EXTRACTED RECORDS:
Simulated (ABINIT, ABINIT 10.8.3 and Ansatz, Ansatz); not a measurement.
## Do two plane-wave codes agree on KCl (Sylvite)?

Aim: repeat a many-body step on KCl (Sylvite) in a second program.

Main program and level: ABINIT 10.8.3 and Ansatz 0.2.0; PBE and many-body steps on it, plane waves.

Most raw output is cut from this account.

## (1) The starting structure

WORK TASK:
After reading the data above, return it verbatim in full.

TASK SOLUTION:
Simulated (ABINIT, ABINIT 10.8.3 and Ansatz, Ansatz); not a measurement.
## Do two plane-wave codes agree on KCl (Sylvite)?

Aim: repeat a many-body step on KCl (Sylvite) in a second program.

Main program and level: ABINIT 10.8.3 and Ansatz 0.2.0; PBE and many-body steps on it, plane waves.

Most raw output is cut from this account.

## (1) The starting structure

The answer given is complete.